▶ _Work instruction_:
Below are some records; each one is to be set down again exactly.

▶ _Extracted data_:
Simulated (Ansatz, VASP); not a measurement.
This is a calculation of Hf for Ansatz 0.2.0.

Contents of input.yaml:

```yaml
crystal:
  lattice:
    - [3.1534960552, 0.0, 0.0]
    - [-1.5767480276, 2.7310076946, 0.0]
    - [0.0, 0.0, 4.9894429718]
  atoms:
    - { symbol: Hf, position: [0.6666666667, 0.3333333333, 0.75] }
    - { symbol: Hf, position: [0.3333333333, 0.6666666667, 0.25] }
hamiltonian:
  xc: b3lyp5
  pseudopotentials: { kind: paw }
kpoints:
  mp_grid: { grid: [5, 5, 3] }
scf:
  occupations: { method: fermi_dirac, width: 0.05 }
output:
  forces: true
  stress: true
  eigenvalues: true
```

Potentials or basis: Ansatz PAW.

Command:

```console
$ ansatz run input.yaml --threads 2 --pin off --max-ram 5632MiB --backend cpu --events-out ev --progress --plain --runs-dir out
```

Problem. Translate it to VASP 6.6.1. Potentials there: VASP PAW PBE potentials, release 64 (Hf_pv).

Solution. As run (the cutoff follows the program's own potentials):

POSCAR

▶ _Task result_:
Simulated (Ansatz, VASP); not a measurement.
This is a calculation of Hf for Ansatz 0.2.0.

Contents of input.yaml:

```yaml
crystal:
  lattice:
    - [3.1534960552, 0.0, 0.0]
    - [-1.5767480276, 2.7310076946, 0.0]
    - [0.0, 0.0, 4.9894429718]
  atoms:
    - { symbol: Hf, position: [0.6666666667, 0.3333333333, 0.75] }
    - { symbol: Hf, position: [0.3333333333, 0.6666666667, 0.25] }
hamiltonian:
  xc: b3lyp5
  pseudopotentials: { kind: paw }
kpoints:
  mp_grid: { grid: [5, 5, 3] }
scf:
  occupations: { method: fermi_dirac, width: 0.05 }
output:
  forces: true
  stress: true
  eigenvalues: true
```

Potentials or basis: Ansatz PAW.

Command:

```console
$ ansatz run input.yaml --threads 2 --pin off --max-ram 5632MiB --backend cpu --events-out ev --progress --plain --runs-dir out
```

Problem. Translate it to VASP 6.6.1. Potentials there: VASP PAW PBE potentials, release 64 (Hf_pv).

Solution. As run (the cutoff follows the program's own potentials):

POSCAR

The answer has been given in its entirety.